• _Required action_
Everything from the line containing "A relaxation of" through the line containing "in the run?" in the listing below should be copied exactly, and nothing more.

• _Record set_
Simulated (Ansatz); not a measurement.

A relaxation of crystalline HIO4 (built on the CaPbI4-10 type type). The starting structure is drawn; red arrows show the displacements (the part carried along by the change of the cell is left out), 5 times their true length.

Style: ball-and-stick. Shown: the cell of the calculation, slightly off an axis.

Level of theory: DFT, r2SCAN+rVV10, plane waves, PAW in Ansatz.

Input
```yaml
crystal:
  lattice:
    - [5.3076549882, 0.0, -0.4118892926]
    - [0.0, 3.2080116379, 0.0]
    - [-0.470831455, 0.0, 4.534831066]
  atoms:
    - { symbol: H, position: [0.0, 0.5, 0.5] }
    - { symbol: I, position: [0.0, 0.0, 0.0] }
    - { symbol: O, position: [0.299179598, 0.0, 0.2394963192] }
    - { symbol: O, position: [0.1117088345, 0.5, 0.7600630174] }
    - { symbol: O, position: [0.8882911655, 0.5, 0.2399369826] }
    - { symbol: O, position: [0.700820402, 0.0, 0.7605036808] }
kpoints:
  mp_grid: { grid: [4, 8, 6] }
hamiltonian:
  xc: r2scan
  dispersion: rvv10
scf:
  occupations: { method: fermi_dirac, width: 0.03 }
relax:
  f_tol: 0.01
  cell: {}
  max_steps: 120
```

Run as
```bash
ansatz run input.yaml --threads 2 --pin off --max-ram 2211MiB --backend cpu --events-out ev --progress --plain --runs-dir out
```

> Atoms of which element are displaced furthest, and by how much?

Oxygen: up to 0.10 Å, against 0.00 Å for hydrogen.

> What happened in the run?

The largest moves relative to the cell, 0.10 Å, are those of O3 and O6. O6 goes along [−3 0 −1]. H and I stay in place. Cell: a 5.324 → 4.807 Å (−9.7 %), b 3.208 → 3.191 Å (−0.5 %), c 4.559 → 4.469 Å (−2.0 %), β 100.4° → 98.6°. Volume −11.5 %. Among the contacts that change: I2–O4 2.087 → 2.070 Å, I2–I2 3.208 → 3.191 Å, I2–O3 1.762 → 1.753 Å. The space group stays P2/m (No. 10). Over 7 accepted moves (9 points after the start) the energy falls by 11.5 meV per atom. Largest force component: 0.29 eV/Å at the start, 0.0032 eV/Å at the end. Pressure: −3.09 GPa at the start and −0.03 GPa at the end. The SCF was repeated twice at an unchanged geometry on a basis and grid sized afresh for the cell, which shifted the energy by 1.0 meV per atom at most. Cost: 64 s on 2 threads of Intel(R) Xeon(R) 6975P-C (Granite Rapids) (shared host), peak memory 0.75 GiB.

• _Response area_
A relaxation of crystalline HIO4 (built on the CaPbI4-10 type type). The starting structure is drawn; red arrows show the displacements (the part carried along by the change of the cell is left out), 5 times their true length.

Style: ball-and-stick. Shown: the cell of the calculation, slightly off an axis.

Level of theory: DFT, r2SCAN+rVV10, plane waves, PAW in Ansatz.

Input
```yaml
crystal:
  lattice:
    - [5.3076549882, 0.0, -0.4118892926]
    - [0.0, 3.2080116379, 0.0]
    - [-0.470831455, 0.0, 4.534831066]
  atoms:
    - { symbol: H, position: [0.0, 0.5, 0.5] }
    - { symbol: I, position: [0.0, 0.0, 0.0] }
    - { symbol: O, position: [0.299179598, 0.0, 0.2394963192] }
    - { symbol: O, position: [0.1117088345, 0.5, 0.7600630174] }
    - { symbol: O, position: [0.8882911655, 0.5, 0.2399369826] }
    - { symbol: O, position: [0.700820402, 0.0, 0.7605036808] }
kpoints:
  mp_grid: { grid: [4, 8, 6] }
hamiltonian:
  xc: r2scan
  dispersion: rvv10
scf:
  occupations: { method: fermi_dirac, width: 0.03 }
relax:
  f_tol: 0.01
  cell: {}
  max_steps: 120
```

Run as
```bash
ansatz run input.yaml --threads 2 --pin off --max-ram 2211MiB --backend cpu --events-out ev --progress --plain --runs-dir out
```

> Atoms of which element are displaced furthest, and by how much?

Oxygen: up to 0.10 Å, against 0.00 Å for hydrogen.

> What happened in the run?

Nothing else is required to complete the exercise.